□ □ □ □

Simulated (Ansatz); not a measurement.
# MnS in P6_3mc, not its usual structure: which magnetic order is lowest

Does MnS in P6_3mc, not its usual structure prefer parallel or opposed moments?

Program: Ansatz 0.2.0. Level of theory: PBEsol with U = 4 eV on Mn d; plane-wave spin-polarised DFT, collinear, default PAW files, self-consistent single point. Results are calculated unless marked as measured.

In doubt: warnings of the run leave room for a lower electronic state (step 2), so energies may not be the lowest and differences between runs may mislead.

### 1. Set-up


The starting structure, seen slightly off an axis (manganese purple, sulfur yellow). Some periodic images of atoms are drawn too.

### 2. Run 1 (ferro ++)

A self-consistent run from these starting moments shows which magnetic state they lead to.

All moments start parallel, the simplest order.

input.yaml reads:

□ □ □ □

Assigned task:
A precise copy of all the records is needed.

Your response:
Simulated (Ansatz); not a measurement.
# MnS in P6_3mc, not its usual structure: which magnetic order is lowest

Does MnS in P6_3mc, not its usual structure prefer parallel or opposed moments?

Program: Ansatz 0.2.0. Level of theory: PBEsol with U = 4 eV on Mn d; plane-wave spin-polarised DFT, collinear, default PAW files, self-consistent single point. Results are calculated unless marked as measured.

In doubt: warnings of the run leave room for a lower electronic state (step 2), so energies may not be the lowest and differences between runs may mislead.

### 1. Set-up


The starting structure, seen slightly off an axis (manganese purple, sulfur yellow). Some periodic images of atoms are drawn too.

### 2. Run 1 (ferro ++)

A self-consistent run from these starting moments shows which magnetic state they lead to.

All moments start parallel, the simplest order.

input.yaml reads:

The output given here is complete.